Work order =>
Copy every line of the data exactly, leaving nothing out.

────────────────────────────────────────

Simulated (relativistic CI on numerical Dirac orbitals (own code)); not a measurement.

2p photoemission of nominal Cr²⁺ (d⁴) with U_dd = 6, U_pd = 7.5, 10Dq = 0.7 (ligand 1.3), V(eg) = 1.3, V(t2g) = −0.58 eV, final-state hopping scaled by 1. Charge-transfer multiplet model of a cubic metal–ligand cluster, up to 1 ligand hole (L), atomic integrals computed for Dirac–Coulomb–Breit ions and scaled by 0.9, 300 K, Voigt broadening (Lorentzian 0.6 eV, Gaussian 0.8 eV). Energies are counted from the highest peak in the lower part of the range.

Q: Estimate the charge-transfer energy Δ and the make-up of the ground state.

────────────────────────────────────────

Written response =>
Simulated (relativistic CI on numerical Dirac orbitals (own code)); not a measurement.

2p photoemission of nominal Cr²⁺ (d⁴) with U_dd = 6, U_pd = 7.5, 10Dq = 0.7 (ligand 1.3), V(eg) = 1.3, V(t2g) = −0.58 eV, final-state hopping scaled by 1. Charge-transfer multiplet model of a cubic metal–ligand cluster, up to 1 ligand hole (L), atomic integrals computed for Dirac–Coulomb–Breit ions and scaled by 0.9, 300 K, Voigt broadening (Lorentzian 0.6 eV, Gaussian 0.8 eV). Energies are counted from the highest peak in the lower part of the range.

Q: Estimate the charge-transfer energy Δ and the make-up of the ground state.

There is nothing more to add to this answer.